Listed records
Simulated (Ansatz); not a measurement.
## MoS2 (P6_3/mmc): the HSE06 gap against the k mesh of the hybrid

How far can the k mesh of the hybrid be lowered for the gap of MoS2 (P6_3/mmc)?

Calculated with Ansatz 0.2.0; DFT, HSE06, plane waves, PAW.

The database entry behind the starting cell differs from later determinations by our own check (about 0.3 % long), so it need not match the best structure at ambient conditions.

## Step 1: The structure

Required action
Each record above should be reproduced in full, exactly as it stands.

Solution
Simulated (Ansatz); not a measurement.
## MoS2 (P6_3/mmc): the HSE06 gap against the k mesh of the hybrid

How far can the k mesh of the hybrid be lowered for the gap of MoS2 (P6_3/mmc)?

Calculated with Ansatz 0.2.0; DFT, HSE06, plane waves, PAW.

The database entry behind the starting cell differs from later determinations by our own check (about 0.3 % long), so it need not match the best structure at ambient conditions.

## Step 1: The structure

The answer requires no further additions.